[Action item]
Retype every record that appears below, unchanged.

[Source information]
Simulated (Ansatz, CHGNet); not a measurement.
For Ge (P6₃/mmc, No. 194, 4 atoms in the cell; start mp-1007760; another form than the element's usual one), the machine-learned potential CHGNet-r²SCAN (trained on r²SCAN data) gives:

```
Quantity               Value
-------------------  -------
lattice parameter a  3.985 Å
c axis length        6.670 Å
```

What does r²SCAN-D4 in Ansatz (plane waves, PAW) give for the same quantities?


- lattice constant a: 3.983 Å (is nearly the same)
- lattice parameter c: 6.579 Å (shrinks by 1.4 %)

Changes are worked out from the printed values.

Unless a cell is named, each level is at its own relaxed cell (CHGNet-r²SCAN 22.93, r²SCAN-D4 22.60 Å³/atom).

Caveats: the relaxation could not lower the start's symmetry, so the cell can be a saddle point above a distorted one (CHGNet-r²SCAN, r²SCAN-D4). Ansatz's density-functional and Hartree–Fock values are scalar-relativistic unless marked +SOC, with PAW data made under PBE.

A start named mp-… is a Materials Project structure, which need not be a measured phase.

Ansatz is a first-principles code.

[Exercise solution]
Simulated (Ansatz, CHGNet); not a measurement.
For Ge (P6₃/mmc, No. 194, 4 atoms in the cell; start mp-1007760; another form than the element's usual one), the machine-learned potential CHGNet-r²SCAN (trained on r²SCAN data) gives:

```
Quantity               Value
-------------------  -------
lattice parameter a  3.985 Å
c axis length        6.670 Å
```

What does r²SCAN-D4 in Ansatz (plane waves, PAW) give for the same quantities?


- lattice constant a: 3.983 Å (is nearly the same)
- lattice parameter c: 6.579 Å (shrinks by 1.4 %)

Changes are worked out from the printed values.

Unless a cell is named, each level is at its own relaxed cell (CHGNet-r²SCAN 22.93, r²SCAN-D4 22.60 Å³/atom).

Caveats: the relaxation could not lower the start's symmetry, so the cell can be a saddle point above a distorted one (CHGNet-r²SCAN, r²SCAN-D4). Ansatz's density-functional and Hartree–Fock values are scalar-relativistic unless marked +SOC, with PAW data made under PBE.

A start named mp-… is a Materials Project structure, which need not be a measured phase.

Ansatz is a first-principles code.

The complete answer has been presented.